Extracted material ▸
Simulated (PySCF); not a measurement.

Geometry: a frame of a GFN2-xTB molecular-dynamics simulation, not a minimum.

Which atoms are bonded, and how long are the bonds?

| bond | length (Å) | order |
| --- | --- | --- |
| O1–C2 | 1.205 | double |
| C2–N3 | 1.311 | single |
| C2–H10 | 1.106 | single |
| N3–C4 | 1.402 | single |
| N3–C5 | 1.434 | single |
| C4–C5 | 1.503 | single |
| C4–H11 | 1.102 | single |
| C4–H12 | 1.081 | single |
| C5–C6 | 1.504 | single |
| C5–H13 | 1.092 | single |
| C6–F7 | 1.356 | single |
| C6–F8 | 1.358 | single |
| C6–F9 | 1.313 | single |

Required action ▸ Restate the entries above. Match them exactly.

Result ▸
Simulated (PySCF); not a measurement.

Geometry: a frame of a GFN2-xTB molecular-dynamics simulation, not a minimum.

Which atoms are bonded, and how long are the bonds?

| bond | length (Å) | order |
| --- | --- | --- |
| O1–C2 | 1.205 | double |
| C2–N3 | 1.311 | single |
| C2–H10 | 1.106 | single |
| N3–C4 | 1.402 | single |
| N3–C5 | 1.434 | single |
| C4–C5 | 1.503 | single |
| C4–H11 | 1.102 | single |
| C4–H12 | 1.081 | single |
| C5–C6 | 1.504 | single |
| C5–H13 | 1.092 | single |
| C6–F7 | 1.356 | single |
| C6–F8 | 1.358 | single |
| C6–F9 | 1.313 | single |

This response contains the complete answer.